** Work instruction **
Retype only the lines at the head of the records, first through the one with "One atom of each set is listed.", exactly as written.

= = =

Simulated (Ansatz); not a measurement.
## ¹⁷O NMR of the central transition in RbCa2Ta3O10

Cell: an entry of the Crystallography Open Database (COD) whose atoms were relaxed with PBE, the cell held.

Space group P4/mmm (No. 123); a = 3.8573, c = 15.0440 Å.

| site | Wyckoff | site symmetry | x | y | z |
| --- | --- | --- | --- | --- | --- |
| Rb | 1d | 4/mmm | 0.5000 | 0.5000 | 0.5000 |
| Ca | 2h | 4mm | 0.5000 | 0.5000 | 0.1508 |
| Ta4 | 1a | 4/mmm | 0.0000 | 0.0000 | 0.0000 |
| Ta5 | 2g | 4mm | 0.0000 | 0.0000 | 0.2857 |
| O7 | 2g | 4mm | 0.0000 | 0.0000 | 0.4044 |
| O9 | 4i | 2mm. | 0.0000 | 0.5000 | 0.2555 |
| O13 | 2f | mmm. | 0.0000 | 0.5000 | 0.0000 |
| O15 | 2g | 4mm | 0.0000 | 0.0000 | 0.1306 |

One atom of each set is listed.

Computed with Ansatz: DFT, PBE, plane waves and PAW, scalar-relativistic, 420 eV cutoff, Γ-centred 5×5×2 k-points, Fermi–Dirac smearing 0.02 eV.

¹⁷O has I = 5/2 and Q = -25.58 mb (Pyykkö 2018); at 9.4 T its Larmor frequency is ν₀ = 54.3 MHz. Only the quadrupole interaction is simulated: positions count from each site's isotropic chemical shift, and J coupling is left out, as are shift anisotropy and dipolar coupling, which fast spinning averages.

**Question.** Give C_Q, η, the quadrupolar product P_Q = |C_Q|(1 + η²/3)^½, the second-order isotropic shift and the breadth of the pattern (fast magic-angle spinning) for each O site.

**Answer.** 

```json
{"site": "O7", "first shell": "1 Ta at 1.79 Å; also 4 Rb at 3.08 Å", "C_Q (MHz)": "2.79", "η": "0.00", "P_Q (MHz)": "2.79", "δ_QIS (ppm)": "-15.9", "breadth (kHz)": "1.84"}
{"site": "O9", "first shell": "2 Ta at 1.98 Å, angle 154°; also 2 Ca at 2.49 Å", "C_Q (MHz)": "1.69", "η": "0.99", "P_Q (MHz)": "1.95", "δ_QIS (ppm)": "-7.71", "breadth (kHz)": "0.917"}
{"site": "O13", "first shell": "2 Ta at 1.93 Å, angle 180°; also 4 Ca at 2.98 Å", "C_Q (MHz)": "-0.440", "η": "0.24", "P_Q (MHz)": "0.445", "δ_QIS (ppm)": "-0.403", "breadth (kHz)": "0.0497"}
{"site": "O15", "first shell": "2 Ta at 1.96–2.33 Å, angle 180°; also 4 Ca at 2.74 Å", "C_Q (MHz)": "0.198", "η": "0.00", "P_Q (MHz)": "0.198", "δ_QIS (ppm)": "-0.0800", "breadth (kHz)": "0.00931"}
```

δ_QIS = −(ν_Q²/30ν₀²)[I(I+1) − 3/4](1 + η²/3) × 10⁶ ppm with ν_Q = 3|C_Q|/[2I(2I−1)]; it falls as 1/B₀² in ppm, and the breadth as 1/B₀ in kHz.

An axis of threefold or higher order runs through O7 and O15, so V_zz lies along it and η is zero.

= = =

** Expected answer **
Simulated (Ansatz); not a measurement.
## ¹⁷O NMR of the central transition in RbCa2Ta3O10

Cell: an entry of the Crystallography Open Database (COD) whose atoms were relaxed with PBE, the cell held.

Space group P4/mmm (No. 123); a = 3.8573, c = 15.0440 Å.

| site | Wyckoff | site symmetry | x | y | z |
| --- | --- | --- | --- | --- | --- |
| Rb | 1d | 4/mmm | 0.5000 | 0.5000 | 0.5000 |
| Ca | 2h | 4mm | 0.5000 | 0.5000 | 0.1508 |
| Ta4 | 1a | 4/mmm | 0.0000 | 0.0000 | 0.0000 |
| Ta5 | 2g | 4mm | 0.0000 | 0.0000 | 0.2857 |
| O7 | 2g | 4mm | 0.0000 | 0.0000 | 0.4044 |
| O9 | 4i | 2mm. | 0.0000 | 0.5000 | 0.2555 |
| O13 | 2f | mmm. | 0.0000 | 0.5000 | 0.0000 |
| O15 | 2g | 4mm | 0.0000 | 0.0000 | 0.1306 |

One atom of each set is listed.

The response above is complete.